- Required action -
Return, exactly as written, every line from the first line of the data below through the line that contains "SnSe₂ (space group".

- Data extract -
+++++

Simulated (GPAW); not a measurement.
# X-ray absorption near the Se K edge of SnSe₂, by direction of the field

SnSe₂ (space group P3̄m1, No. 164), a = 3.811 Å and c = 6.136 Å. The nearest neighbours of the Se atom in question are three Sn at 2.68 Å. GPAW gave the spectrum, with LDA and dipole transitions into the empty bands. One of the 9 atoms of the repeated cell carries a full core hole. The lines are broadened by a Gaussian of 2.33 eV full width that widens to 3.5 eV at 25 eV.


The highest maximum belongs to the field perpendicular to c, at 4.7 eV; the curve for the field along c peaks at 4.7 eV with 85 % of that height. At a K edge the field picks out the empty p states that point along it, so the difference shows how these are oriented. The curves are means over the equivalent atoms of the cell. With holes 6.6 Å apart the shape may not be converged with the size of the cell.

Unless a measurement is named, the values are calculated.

+++++

- Exercise solution -
Simulated (GPAW); not a measurement.
# X-ray absorption near the Se K edge of SnSe₂, by direction of the field

SnSe₂ (space group P3̄m1, No. 164), a = 3.811 Å and c = 6.136 Å. The nearest neighbours of the Se atom in question are three Sn at 2.68 Å. GPAW gave the spectrum, with LDA and dipole transitions into the empty bands. One of the 9 atoms of the repeated cell carries a full core hole. The lines are broadened by a Gaussian of 2.33 eV full width that widens to 3.5 eV at 25 eV.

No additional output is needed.